— EXERCISE —
Print the records below exactly as they appear.

— DATASET RECORDS —
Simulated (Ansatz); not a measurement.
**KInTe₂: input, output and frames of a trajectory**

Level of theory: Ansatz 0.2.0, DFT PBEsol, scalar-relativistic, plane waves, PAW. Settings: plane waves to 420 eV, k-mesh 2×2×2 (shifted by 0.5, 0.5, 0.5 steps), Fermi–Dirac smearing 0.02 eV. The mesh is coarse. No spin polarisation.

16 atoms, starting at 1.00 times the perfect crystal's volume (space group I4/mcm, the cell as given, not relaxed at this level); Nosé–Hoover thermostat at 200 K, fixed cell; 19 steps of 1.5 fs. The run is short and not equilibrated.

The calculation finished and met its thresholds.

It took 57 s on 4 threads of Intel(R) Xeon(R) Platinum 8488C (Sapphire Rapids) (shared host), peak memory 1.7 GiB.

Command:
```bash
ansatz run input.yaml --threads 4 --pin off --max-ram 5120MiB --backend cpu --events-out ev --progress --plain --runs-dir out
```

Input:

— YOUR SOLUTION —
Simulated (Ansatz); not a measurement.
**KInTe₂: input, output and frames of a trajectory**

Level of theory: Ansatz 0.2.0, DFT PBEsol, scalar-relativistic, plane waves, PAW. Settings: plane waves to 420 eV, k-mesh 2×2×2 (shifted by 0.5, 0.5, 0.5 steps), Fermi–Dirac smearing 0.02 eV. The mesh is coarse. No spin polarisation.

16 atoms, starting at 1.00 times the perfect crystal's volume (space group I4/mcm, the cell as given, not relaxed at this level); Nosé–Hoover thermostat at 200 K, fixed cell; 19 steps of 1.5 fs. The run is short and not equilibrated.

The calculation finished and met its thresholds.

It took 57 s on 4 threads of Intel(R) Xeon(R) Platinum 8488C (Sapphire Rapids) (shared host), peak memory 1.7 GiB.

Command:
```bash
ansatz run input.yaml --threads 4 --pin off --max-ram 5120MiB --backend cpu --events-out ev --progress --plain --runs-dir out
```

Input:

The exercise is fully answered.